*** Begin section ***

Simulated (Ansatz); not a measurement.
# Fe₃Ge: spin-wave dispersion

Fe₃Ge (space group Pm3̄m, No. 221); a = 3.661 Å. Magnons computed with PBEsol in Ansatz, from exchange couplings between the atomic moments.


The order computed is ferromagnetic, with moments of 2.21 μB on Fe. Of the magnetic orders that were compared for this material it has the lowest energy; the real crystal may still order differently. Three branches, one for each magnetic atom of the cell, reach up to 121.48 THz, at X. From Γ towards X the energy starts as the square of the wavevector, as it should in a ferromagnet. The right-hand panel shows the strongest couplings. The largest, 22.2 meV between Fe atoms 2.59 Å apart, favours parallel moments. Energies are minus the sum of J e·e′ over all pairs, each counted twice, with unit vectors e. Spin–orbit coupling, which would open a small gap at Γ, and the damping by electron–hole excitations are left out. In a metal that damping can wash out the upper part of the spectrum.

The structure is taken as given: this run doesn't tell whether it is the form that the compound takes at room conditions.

*** End section ***

Work item: The line containing "The order computed" marks the end: copy exactly every line from the top of the data above down to it, that line included.

Result:
Simulated (Ansatz); not a measurement.
# Fe₃Ge: spin-wave dispersion

Fe₃Ge (space group Pm3̄m, No. 221); a = 3.661 Å. Magnons computed with PBEsol in Ansatz, from exchange couplings between the atomic moments.


The order computed is ferromagnetic, with moments of 2.21 μB on Fe. Of the magnetic orders that were compared for this material it has the lowest energy; the real crystal may still order differently. Three branches, one for each magnetic atom of the cell, reach up to 121.48 THz, at X. From Γ towards X the energy starts as the square of the wavevector, as it should in a ferromagnet. The right-hand panel shows the strongest couplings. The largest, 22.2 meV between Fe atoms 2.59 Å apart, favours parallel moments. Energies are minus the sum of J e·e′ over all pairs, each counted twice, with unit vectors e. Spin–orbit coupling, which would open a small gap at Γ, and the damping by electron–hole excitations are left out. In a metal that damping can wash out the upper part of the spectrum.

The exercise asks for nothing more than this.